Every entry must be repeated exactly in the answer.

_Provided data:_

§ §

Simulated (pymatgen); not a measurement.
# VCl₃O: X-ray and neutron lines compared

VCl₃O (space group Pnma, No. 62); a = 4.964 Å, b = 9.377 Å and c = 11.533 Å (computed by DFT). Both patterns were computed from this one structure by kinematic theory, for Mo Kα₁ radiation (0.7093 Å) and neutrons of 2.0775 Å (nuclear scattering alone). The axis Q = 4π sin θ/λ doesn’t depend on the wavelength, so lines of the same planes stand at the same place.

§ §

_Task result:_
Simulated (pymatgen); not a measurement.
# VCl₃O: X-ray and neutron lines compared

VCl₃O (space group Pnma, No. 62); a = 4.964 Å, b = 9.377 Å and c = 11.533 Å (computed by DFT). Both patterns were computed from this one structure by kinematic theory, for Mo Kα₁ radiation (0.7093 Å) and neutrons of 2.0775 Å (nuclear scattering alone). The axis Q = 4π sin θ/λ doesn’t depend on the wavelength, so lines of the same planes stand at the same place.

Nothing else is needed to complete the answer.